Work task:
Write out the full listing exactly.

Provided material:
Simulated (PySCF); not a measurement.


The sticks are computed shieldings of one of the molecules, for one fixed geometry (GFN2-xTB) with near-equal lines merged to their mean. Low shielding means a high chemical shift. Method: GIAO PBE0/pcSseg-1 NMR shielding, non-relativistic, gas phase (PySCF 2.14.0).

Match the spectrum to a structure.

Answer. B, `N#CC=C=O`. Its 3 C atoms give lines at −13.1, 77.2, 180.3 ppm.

Task result:
Simulated (PySCF); not a measurement.


The sticks are computed shieldings of one of the molecules, for one fixed geometry (GFN2-xTB) with near-equal lines merged to their mean. Low shielding means a high chemical shift. Method: GIAO PBE0/pcSseg-1 NMR shielding, non-relativistic, gas phase (PySCF 2.14.0).

Match the spectrum to a structure.

Answer. B, `N#CC=C=O`. Its 3 C atoms give lines at −13.1, 77.2, 180.3 ppm.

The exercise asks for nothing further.